- [DATA UNDER STUDY]
- Opening Delimiter -

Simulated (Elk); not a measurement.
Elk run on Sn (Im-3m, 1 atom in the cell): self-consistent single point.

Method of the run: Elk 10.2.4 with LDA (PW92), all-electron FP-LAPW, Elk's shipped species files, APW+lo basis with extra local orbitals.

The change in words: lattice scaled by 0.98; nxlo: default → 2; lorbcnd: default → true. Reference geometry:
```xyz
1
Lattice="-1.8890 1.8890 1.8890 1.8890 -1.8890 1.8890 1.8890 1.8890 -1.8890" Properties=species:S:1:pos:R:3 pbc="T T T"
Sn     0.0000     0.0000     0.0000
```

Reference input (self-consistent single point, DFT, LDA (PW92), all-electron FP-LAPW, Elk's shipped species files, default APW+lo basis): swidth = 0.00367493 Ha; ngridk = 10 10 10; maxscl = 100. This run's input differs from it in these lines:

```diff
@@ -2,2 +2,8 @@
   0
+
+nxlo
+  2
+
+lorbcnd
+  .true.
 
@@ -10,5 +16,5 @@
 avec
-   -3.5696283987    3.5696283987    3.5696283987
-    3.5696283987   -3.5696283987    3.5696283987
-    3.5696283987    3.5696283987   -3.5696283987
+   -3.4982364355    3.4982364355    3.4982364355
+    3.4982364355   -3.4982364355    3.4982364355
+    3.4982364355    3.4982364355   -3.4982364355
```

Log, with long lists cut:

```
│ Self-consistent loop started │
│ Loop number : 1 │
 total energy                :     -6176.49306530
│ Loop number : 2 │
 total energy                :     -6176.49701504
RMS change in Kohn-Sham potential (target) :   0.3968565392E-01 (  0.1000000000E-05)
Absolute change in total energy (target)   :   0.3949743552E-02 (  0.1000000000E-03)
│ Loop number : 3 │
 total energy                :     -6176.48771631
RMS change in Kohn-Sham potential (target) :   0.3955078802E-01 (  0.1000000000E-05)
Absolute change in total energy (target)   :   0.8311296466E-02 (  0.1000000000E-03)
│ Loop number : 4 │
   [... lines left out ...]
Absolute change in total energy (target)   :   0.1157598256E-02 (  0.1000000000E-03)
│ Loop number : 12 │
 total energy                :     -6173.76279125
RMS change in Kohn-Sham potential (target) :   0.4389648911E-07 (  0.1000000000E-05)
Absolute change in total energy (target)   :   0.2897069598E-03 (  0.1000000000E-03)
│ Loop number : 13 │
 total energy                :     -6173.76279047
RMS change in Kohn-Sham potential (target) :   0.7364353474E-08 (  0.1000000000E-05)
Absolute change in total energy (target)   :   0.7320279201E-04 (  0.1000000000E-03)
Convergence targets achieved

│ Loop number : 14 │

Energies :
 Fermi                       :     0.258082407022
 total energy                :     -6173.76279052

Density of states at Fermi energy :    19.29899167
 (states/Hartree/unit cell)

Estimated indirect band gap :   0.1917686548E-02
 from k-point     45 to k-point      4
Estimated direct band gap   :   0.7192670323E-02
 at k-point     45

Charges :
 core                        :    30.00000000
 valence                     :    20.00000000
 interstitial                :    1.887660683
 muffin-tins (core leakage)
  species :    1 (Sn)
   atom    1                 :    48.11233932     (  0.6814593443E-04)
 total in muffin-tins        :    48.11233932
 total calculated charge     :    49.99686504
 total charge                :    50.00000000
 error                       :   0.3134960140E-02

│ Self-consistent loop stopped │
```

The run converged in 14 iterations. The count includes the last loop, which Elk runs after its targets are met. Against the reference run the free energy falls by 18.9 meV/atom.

- Closing Delimiter -

- [ASSIGNMENT] Type out again, exactly as written, the lines from the beginning of the material through the one containing "The change in".

- [EXERCISE ANSWER]
Simulated (Elk); not a measurement.
Elk run on Sn (Im-3m, 1 atom in the cell): self-consistent single point.

Method of the run: Elk 10.2.4 with LDA (PW92), all-electron FP-LAPW, Elk's shipped species files, APW+lo basis with extra local orbitals.

The change in words: lattice scaled by 0.98; nxlo: default → 2; lorbcnd: default → true. Reference geometry:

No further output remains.